_Data under study_
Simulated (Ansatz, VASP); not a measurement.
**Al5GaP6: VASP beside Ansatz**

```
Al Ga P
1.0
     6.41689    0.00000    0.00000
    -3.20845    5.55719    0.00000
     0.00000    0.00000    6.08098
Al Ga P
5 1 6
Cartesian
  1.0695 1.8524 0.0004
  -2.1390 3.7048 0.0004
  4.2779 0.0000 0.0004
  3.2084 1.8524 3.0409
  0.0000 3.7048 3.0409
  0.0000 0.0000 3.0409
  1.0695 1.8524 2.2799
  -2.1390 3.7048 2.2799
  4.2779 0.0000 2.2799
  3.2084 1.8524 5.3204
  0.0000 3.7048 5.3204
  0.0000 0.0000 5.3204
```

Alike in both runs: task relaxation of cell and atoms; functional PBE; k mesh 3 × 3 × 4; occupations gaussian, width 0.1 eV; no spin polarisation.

_Work order_
Retype each entry exactly.

_Written response_
Simulated (Ansatz, VASP); not a measurement.
**Al5GaP6: VASP beside Ansatz**

```
Al Ga P
1.0
     6.41689    0.00000    0.00000
    -3.20845    5.55719    0.00000
     0.00000    0.00000    6.08098
Al Ga P
5 1 6
Cartesian
  1.0695 1.8524 0.0004
  -2.1390 3.7048 0.0004
  4.2779 0.0000 0.0004
  3.2084 1.8524 3.0409
  0.0000 3.7048 3.0409
  0.0000 0.0000 3.0409
  1.0695 1.8524 2.2799
  -2.1390 3.7048 2.2799
  4.2779 0.0000 2.2799
  3.2084 1.8524 5.3204
  0.0000 3.7048 5.3204
  0.0000 0.0000 5.3204
```

Alike in both runs: task relaxation of cell and atoms; functional PBE; k mesh 3 × 3 × 4; occupations gaussian, width 0.1 eV; no spin polarisation.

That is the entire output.